=== Entries shown ===

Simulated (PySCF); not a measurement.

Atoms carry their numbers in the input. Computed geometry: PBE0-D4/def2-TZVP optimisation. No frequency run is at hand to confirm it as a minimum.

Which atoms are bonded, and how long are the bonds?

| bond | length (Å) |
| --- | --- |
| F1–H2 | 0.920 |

===

**Assignment**
Could you transcribe each entry exactly as it stands?

**Written solution**
Simulated (PySCF); not a measurement.

Atoms carry their numbers in the input. Computed geometry: PBE0-D4/def2-TZVP optimisation. No frequency run is at hand to confirm it as a minimum.

Which atoms are bonded, and how long are the bonds?

| bond | length (Å) |
| --- | --- |
| F1–H2 | 0.920 |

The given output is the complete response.